* _Work item_
The full set of entries should be repeated without a single change.

* _Dataset excerpts_
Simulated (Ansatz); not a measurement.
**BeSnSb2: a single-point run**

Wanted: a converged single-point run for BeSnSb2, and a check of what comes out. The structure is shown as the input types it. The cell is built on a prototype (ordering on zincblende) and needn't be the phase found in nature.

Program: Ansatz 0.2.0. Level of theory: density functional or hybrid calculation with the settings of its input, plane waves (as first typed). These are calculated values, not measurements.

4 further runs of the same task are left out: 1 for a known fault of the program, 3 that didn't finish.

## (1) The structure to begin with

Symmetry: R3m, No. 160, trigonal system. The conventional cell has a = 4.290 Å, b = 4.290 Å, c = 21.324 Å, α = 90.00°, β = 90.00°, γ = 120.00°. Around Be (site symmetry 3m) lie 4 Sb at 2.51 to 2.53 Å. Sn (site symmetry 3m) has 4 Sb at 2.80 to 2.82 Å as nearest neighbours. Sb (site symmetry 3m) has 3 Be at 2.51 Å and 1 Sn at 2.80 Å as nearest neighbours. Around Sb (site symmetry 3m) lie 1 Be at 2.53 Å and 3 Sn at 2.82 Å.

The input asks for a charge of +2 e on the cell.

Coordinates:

* _Task output_
Simulated (Ansatz); not a measurement.
**BeSnSb2: a single-point run**

Wanted: a converged single-point run for BeSnSb2, and a check of what comes out. The structure is shown as the input types it. The cell is built on a prototype (ordering on zincblende) and needn't be the phase found in nature.

Program: Ansatz 0.2.0. Level of theory: density functional or hybrid calculation with the settings of its input, plane waves (as first typed). These are calculated values, not measurements.

4 further runs of the same task are left out: 1 for a known fault of the program, 3 that didn't finish.

## (1) The structure to begin with

Symmetry: R3m, No. 160, trigonal system. The conventional cell has a = 4.290 Å, b = 4.290 Å, c = 21.324 Å, α = 90.00°, β = 90.00°, γ = 120.00°. Around Be (site symmetry 3m) lie 4 Sb at 2.51 to 2.53 Å. Sn (site symmetry 3m) has 4 Sb at 2.80 to 2.82 Å as nearest neighbours. Sb (site symmetry 3m) has 3 Be at 2.51 Å and 1 Sn at 2.80 Å as nearest neighbours. Around Sb (site symmetry 3m) lie 1 Be at 2.53 Å and 3 Sn at 2.82 Å.

The input asks for a charge of +2 e on the cell.

Coordinates:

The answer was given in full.